* **Record extracts**
━━━━━━━━

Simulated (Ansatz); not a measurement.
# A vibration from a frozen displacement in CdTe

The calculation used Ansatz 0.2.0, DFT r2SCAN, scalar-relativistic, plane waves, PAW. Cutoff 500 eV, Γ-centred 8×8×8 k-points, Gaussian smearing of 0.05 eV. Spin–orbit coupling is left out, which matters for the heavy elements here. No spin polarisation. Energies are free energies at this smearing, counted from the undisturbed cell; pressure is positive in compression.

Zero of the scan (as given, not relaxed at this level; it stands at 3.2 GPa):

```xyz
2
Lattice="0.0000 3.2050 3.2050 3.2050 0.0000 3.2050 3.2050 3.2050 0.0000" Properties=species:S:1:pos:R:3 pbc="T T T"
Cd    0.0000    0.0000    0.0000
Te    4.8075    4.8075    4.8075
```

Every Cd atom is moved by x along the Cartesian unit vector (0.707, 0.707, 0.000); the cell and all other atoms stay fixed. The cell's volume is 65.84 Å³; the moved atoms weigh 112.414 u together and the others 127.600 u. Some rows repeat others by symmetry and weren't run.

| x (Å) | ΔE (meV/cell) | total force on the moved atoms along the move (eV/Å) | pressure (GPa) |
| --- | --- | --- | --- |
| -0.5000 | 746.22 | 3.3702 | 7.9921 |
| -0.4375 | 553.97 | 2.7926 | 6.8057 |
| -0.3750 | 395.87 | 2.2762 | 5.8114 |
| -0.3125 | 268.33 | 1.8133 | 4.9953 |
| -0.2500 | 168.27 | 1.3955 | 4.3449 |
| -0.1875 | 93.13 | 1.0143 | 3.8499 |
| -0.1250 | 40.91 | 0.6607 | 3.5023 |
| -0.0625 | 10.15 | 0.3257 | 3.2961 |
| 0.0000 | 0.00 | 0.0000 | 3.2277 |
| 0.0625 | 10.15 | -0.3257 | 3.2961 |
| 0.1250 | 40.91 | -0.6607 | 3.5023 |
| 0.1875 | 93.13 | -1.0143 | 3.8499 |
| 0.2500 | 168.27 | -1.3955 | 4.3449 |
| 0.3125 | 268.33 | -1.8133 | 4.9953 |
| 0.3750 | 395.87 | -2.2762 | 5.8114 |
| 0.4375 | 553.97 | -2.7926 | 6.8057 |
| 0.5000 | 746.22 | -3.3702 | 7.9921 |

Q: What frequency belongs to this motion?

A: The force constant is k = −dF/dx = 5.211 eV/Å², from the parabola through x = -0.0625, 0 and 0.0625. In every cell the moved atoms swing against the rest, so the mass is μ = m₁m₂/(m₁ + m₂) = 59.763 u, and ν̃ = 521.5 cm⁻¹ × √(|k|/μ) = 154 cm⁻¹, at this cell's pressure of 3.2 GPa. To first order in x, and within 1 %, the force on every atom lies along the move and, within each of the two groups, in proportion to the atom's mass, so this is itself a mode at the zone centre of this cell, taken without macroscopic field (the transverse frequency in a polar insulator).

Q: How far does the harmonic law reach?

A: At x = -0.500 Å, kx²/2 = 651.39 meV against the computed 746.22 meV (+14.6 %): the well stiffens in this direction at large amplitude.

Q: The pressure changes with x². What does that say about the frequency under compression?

━━━━━━━━

* **Brief**
Retype the entries exactly from the first line, stopping after the line with "The calculation used".

* **Written answer**
Simulated (Ansatz); not a measurement.
# A vibration from a frozen displacement in CdTe

The calculation used Ansatz 0.2.0, DFT r2SCAN, scalar-relativistic, plane waves, PAW. Cutoff 500 eV, Γ-centred 8×8×8 k-points, Gaussian smearing of 0.05 eV. Spin–orbit coupling is left out, which matters for the heavy elements here. No spin polarisation. Energies are free energies at this smearing, counted from the undisturbed cell; pressure is positive in compression.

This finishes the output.